I need the lines below from the one with "Most raw output is cut from this account." down to the one with "The starting cell" reproduced exactly, both ends included, and nothing else.

[[ Records shown open ]]

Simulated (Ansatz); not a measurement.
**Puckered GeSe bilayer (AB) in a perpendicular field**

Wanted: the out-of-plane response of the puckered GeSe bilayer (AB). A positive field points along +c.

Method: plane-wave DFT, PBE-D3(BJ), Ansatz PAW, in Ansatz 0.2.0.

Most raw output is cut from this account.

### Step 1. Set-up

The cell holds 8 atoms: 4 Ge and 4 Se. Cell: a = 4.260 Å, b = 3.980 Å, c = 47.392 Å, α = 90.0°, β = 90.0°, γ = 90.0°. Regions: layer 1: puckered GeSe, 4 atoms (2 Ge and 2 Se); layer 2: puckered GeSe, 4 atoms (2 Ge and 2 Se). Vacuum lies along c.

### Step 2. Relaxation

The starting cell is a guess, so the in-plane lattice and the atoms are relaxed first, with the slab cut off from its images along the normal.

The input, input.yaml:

[[ Records shown closed ]]

Answer space:
Most raw output is cut from this account.

### Step 1. Set-up

The cell holds 8 atoms: 4 Ge and 4 Se. Cell: a = 4.260 Å, b = 3.980 Å, c = 47.392 Å, α = 90.0°, β = 90.0°, γ = 90.0°. Regions: layer 1: puckered GeSe, 4 atoms (2 Ge and 2 Se); layer 2: puckered GeSe, 4 atoms (2 Ge and 2 Se). Vacuum lies along c.

### Step 2. Relaxation

The starting cell is a guess, so the in-plane lattice and the atoms are relaxed first, with the slab cut off from its images along the normal.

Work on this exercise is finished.